***** Data section
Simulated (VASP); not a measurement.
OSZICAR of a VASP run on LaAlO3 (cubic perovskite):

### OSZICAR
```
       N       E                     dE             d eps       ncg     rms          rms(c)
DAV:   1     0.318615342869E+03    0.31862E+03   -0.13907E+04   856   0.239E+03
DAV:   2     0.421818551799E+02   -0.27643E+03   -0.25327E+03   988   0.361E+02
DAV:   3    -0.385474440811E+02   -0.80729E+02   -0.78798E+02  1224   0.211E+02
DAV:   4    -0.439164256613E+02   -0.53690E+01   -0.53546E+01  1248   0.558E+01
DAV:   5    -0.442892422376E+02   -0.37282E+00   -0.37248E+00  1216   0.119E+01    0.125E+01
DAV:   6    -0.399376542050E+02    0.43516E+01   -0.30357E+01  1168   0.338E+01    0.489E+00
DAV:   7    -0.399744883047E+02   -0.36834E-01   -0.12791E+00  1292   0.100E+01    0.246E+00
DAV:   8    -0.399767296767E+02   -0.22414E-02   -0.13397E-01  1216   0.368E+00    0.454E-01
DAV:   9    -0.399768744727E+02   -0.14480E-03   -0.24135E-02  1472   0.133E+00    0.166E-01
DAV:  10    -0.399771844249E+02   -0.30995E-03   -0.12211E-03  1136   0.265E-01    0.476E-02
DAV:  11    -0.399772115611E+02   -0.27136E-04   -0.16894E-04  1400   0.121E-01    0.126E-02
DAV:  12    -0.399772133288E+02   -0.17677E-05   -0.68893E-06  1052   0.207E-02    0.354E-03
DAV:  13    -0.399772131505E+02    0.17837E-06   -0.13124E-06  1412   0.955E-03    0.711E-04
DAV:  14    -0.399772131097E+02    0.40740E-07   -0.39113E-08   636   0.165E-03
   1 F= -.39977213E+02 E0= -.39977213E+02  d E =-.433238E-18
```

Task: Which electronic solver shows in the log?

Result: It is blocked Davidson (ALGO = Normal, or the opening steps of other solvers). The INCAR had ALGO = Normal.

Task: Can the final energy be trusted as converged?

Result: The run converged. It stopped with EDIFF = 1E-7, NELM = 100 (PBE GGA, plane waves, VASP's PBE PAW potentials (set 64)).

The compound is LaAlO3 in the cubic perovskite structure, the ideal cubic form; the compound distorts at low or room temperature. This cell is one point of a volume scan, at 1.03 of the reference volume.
**********

* Task item
Only the lines above starting at the one containing "Result: It is" and ending at the one containing "Result: The run", both included, are to be returned, exactly as they read.

* Task result
Result: It is blocked Davidson (ALGO = Normal, or the opening steps of other solvers). The INCAR had ALGO = Normal.

Task: Can the final energy be trusted as converged?

Result: The run converged. It stopped with EDIFF = 1E-7, NELM = 100 (PBE GGA, plane waves, VASP's PBE PAW potentials (set 64)).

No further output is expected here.